Please transcribe exactly, and only, the lines of the data below between the line holding "195.66 | 20.29 |" and the line holding "189.98 | 20.47 |", inclusive.

### Information

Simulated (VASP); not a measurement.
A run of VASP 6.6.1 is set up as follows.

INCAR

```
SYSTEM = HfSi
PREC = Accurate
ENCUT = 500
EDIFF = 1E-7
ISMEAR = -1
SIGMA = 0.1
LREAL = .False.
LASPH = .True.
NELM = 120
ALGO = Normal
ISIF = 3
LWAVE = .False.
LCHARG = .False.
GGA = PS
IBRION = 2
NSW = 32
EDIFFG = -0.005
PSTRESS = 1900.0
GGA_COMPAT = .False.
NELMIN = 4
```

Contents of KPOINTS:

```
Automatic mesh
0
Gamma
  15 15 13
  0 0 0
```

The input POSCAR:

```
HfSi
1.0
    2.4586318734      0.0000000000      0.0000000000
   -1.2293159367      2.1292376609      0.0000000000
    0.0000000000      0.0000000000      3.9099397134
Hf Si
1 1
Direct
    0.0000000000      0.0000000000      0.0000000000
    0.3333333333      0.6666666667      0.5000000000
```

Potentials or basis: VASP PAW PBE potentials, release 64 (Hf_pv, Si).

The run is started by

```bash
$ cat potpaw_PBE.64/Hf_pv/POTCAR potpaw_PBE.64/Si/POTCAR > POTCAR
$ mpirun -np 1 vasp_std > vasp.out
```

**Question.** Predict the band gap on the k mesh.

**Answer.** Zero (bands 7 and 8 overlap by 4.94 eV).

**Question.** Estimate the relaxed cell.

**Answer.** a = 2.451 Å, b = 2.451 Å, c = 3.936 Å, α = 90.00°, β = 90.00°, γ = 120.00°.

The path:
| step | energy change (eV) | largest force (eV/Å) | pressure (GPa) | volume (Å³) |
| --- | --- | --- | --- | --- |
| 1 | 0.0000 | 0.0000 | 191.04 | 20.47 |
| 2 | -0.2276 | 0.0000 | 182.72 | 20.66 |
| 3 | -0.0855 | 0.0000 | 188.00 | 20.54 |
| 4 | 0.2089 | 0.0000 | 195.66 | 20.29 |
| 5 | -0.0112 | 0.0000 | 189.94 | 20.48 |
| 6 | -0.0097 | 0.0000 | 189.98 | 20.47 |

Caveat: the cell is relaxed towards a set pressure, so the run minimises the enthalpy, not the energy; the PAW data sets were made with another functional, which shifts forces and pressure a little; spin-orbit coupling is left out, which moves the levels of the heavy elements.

######

## Task solution
| 4 | 0.2089 | 0.0000 | 195.66 | 20.29 |
| 5 | -0.0112 | 0.0000 | 189.94 | 20.48 |
| 6 | -0.0097 | 0.0000 | 189.98 | 20.47 |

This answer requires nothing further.